## Given entries
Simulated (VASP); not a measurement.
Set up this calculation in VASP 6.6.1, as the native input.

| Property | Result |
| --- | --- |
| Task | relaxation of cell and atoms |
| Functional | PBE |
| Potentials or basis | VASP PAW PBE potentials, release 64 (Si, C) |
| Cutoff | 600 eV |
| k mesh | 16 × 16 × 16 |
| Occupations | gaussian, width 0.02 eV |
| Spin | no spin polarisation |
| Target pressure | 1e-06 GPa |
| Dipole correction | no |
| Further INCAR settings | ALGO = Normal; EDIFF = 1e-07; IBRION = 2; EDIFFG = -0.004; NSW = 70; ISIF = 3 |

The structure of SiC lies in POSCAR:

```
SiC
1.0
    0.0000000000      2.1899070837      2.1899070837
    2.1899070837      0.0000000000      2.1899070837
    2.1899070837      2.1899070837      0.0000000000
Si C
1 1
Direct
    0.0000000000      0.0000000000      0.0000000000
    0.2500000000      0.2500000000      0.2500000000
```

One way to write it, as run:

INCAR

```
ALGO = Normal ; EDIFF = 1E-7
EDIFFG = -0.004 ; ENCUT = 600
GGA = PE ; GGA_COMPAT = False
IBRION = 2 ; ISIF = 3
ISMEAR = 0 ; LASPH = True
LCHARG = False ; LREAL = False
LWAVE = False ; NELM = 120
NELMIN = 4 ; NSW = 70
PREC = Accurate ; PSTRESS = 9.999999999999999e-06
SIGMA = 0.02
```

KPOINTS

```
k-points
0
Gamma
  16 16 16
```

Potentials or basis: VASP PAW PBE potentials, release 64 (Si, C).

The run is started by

## Work instruction
Within the listing above, give again exactly every line from the line with "correction | no |" through the line with "Potentials or basis: VASP", both included, and no other line.

## Answer box
| Dipole correction | no |
| Further INCAR settings | ALGO = Normal; EDIFF = 1e-07; IBRION = 2; EDIFFG = -0.004; NSW = 70; ISIF = 3 |

The structure of SiC lies in POSCAR:

```
SiC
1.0
    0.0000000000      2.1899070837      2.1899070837
    2.1899070837      0.0000000000      2.1899070837
    2.1899070837      2.1899070837      0.0000000000
Si C
1 1
Direct
    0.0000000000      0.0000000000      0.0000000000
    0.2500000000      0.2500000000      0.2500000000
```

One way to write it, as run:

INCAR

```
ALGO = Normal ; EDIFF = 1E-7
EDIFFG = -0.004 ; ENCUT = 600
GGA = PE ; GGA_COMPAT = False
IBRION = 2 ; ISIF = 3
ISMEAR = 0 ; LASPH = True
LCHARG = False ; LREAL = False
LWAVE = False ; NELM = 120
NELMIN = 4 ; NSW = 70
PREC = Accurate ; PSTRESS = 9.999999999999999e-06
SIGMA = 0.02
```

KPOINTS

```
k-points
0
Gamma
  16 16 16
```

Potentials or basis: VASP PAW PBE potentials, release 64 (Si, C).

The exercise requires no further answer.